▶ **Assigned task**:
Repeat every entry in full. Match each line exactly.

▶ **Data listing**:
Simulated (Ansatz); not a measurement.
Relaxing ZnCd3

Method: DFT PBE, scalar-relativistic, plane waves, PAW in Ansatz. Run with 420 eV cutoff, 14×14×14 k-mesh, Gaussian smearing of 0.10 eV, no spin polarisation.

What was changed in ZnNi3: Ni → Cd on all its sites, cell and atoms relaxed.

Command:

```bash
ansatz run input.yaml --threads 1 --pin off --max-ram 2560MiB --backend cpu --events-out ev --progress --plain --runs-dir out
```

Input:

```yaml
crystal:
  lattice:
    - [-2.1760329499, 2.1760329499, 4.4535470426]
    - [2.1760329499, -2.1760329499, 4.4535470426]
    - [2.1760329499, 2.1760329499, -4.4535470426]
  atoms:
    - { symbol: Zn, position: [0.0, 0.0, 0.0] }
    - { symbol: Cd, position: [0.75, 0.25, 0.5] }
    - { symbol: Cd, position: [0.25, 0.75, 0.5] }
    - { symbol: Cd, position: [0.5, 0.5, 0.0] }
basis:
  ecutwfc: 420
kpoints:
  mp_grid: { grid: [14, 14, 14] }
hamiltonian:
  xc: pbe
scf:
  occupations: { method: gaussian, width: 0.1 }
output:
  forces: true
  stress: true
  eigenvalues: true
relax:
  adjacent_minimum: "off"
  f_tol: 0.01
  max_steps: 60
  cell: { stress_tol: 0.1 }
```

▶ **Answer box**:
Simulated (Ansatz); not a measurement.
Relaxing ZnCd3

Method: DFT PBE, scalar-relativistic, plane waves, PAW in Ansatz. Run with 420 eV cutoff, 14×14×14 k-mesh, Gaussian smearing of 0.10 eV, no spin polarisation.

What was changed in ZnNi3: Ni → Cd on all its sites, cell and atoms relaxed.

Command:

```bash
ansatz run input.yaml --threads 1 --pin off --max-ram 2560MiB --backend cpu --events-out ev --progress --plain --runs-dir out
```

Input:

```yaml
crystal:
  lattice:
    - [-2.1760329499, 2.1760329499, 4.4535470426]
    - [2.1760329499, -2.1760329499, 4.4535470426]
    - [2.1760329499, 2.1760329499, -4.4535470426]
  atoms:
    - { symbol: Zn, position: [0.0, 0.0, 0.0] }
    - { symbol: Cd, position: [0.75, 0.25, 0.5] }
    - { symbol: Cd, position: [0.25, 0.75, 0.5] }
    - { symbol: Cd, position: [0.5, 0.5, 0.0] }
basis:
  ecutwfc: 420
kpoints:
  mp_grid: { grid: [14, 14, 14] }
hamiltonian:
  xc: pbe
scf:
  occupations: { method: gaussian, width: 0.1 }
output:
  forces: true
  stress: true
  eigenvalues: true
relax:
  adjacent_minimum: "off"
  f_tol: 0.01
  max_steps: 60
  cell: { stress_tol: 0.1 }
```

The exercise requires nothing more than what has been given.